**Activity**: Could you copy, exactly as written, every line from the first line of the records through the one containing "Symmetry: R-3m, No."?

=== Records shown ===

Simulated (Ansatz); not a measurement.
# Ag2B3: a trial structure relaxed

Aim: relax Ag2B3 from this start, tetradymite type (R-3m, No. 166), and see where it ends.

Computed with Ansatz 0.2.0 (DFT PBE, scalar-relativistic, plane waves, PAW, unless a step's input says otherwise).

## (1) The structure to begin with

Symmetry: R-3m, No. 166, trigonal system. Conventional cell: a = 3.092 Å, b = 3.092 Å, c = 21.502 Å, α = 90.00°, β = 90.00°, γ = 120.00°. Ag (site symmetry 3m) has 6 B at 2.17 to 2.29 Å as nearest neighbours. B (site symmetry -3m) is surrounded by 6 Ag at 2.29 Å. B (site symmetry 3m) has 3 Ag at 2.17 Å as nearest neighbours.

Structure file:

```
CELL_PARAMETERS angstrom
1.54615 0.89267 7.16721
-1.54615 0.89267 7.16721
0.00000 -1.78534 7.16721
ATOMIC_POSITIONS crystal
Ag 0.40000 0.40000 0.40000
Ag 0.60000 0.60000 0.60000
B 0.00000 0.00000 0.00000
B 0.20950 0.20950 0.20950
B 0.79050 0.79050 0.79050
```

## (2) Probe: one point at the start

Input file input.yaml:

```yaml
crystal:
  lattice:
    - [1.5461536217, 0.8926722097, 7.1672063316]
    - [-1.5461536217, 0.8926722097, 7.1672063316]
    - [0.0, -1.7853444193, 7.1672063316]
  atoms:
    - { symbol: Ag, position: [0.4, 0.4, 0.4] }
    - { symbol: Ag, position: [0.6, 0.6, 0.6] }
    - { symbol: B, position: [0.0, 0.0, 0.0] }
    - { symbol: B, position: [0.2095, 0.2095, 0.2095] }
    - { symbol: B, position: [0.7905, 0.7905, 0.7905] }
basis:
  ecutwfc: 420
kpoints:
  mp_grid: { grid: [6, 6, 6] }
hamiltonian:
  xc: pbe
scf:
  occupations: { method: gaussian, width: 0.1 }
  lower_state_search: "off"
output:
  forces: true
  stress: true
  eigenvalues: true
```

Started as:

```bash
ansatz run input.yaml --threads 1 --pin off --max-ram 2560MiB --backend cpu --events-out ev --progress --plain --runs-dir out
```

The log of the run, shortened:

===

**Reply**:
Simulated (Ansatz); not a measurement.
# Ag2B3: a trial structure relaxed

Aim: relax Ag2B3 from this start, tetradymite type (R-3m, No. 166), and see where it ends.

Computed with Ansatz 0.2.0 (DFT PBE, scalar-relativistic, plane waves, PAW, unless a step's input says otherwise).

## (1) The structure to begin with

Symmetry: R-3m, No. 166, trigonal system. Conventional cell: a = 3.092 Å, b = 3.092 Å, c = 21.502 Å, α = 90.00°, β = 90.00°, γ = 120.00°. Ag (site symmetry 3m) has 6 B at 2.17 to 2.29 Å as nearest neighbours. B (site symmetry -3m) is surrounded by 6 Ag at 2.29 Å. B (site symmetry 3m) has 3 Ag at 2.17 Å as nearest neighbours.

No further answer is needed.